Activity: Reproduce the listing verbatim through the line with "Values along some".

Raw data:
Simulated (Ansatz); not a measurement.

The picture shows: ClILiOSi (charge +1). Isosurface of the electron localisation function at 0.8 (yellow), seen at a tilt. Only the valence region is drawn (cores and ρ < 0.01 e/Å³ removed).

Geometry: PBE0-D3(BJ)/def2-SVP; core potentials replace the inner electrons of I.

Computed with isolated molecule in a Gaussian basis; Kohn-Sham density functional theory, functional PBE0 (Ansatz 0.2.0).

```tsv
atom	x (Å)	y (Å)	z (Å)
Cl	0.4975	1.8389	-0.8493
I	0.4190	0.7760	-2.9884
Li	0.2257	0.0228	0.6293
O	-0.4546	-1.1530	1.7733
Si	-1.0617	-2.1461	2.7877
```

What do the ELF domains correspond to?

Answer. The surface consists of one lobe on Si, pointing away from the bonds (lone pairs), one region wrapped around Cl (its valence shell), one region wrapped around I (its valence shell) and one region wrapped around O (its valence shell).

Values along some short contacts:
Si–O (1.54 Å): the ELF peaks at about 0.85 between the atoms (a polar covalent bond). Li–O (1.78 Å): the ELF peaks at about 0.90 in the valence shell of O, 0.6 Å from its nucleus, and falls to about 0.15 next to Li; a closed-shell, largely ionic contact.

Exercise result:
Simulated (Ansatz); not a measurement.

The picture shows: ClILiOSi (charge +1). Isosurface of the electron localisation function at 0.8 (yellow), seen at a tilt. Only the valence region is drawn (cores and ρ < 0.01 e/Å³ removed).

Geometry: PBE0-D3(BJ)/def2-SVP; core potentials replace the inner electrons of I.

Computed with isolated molecule in a Gaussian basis; Kohn-Sham density functional theory, functional PBE0 (Ansatz 0.2.0).

```tsv
atom	x (Å)	y (Å)	z (Å)
Cl	0.4975	1.8389	-0.8493
I	0.4190	0.7760	-2.9884
Li	0.2257	0.0228	0.6293
O	-0.4546	-1.1530	1.7733
Si	-1.0617	-2.1461	2.7877
```

What do the ELF domains correspond to?

Answer. The surface consists of one lobe on Si, pointing away from the bonds (lone pairs), one region wrapped around Cl (its valence shell), one region wrapped around I (its valence shell) and one region wrapped around O (its valence shell).

Values along some short contacts:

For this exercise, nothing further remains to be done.